## Task item
The output must match the entries below exactly.

## Data
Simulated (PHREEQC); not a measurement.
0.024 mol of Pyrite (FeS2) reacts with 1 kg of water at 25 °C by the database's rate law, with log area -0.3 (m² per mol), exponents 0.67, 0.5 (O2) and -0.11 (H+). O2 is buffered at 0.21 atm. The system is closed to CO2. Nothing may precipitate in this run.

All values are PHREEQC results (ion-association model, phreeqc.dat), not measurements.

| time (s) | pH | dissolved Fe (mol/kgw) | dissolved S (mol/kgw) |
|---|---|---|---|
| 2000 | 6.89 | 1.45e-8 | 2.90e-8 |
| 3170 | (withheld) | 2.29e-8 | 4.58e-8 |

## Reply
Simulated (PHREEQC); not a measurement.
0.024 mol of Pyrite (FeS2) reacts with 1 kg of water at 25 °C by the database's rate law, with log area -0.3 (m² per mol), exponents 0.67, 0.5 (O2) and -0.11 (H+). O2 is buffered at 0.21 atm. The system is closed to CO2. Nothing may precipitate in this run.

All values are PHREEQC results (ion-association model, phreeqc.dat), not measurements.

| time (s) | pH | dissolved Fe (mol/kgw) | dissolved S (mol/kgw) |
|---|---|---|---|
| 2000 | 6.89 | 1.45e-8 | 2.90e-8 |
| 3170 | (withheld) | 2.29e-8 | 4.58e-8 |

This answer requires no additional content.